• [Assigned task]
Write out the entries below in full, exactly as given.

%%

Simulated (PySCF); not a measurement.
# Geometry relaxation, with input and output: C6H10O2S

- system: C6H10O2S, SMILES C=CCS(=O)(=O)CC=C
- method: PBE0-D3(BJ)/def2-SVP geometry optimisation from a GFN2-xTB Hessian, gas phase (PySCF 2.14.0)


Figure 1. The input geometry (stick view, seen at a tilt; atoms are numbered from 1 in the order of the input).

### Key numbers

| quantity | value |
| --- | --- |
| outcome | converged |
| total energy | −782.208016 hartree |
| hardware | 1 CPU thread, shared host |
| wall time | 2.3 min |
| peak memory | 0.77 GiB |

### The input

%%

• [Response]
Simulated (PySCF); not a measurement.
# Geometry relaxation, with input and output: C6H10O2S

- system: C6H10O2S, SMILES C=CCS(=O)(=O)CC=C
- method: PBE0-D3(BJ)/def2-SVP geometry optimisation from a GFN2-xTB Hessian, gas phase (PySCF 2.14.0)


Figure 1. The input geometry (stick view, seen at a tilt; atoms are numbered from 1 in the order of the input).

### Key numbers

| quantity | value |
| --- | --- |
| outcome | converged |
| total energy | −782.208016 hartree |
| hardware | 1 CPU thread, shared host |
| wall time | 2.3 min |
| peak memory | 0.77 GiB |

### The input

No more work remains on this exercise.